[Information given Boundary: Start]

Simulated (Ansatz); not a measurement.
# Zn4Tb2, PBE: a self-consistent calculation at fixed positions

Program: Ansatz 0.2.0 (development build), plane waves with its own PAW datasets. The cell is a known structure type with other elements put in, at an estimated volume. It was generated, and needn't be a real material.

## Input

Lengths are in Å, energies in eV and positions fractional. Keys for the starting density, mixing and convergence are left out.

[Information given Boundary: End]

Work request – Lines after the one containing "# Zn4Tb2, PBE: a" are not part of the task. Output the entries exactly from their first line through that one.

Result –
Simulated (Ansatz); not a measurement.
# Zn4Tb2, PBE: a self-consistent calculation at fixed positions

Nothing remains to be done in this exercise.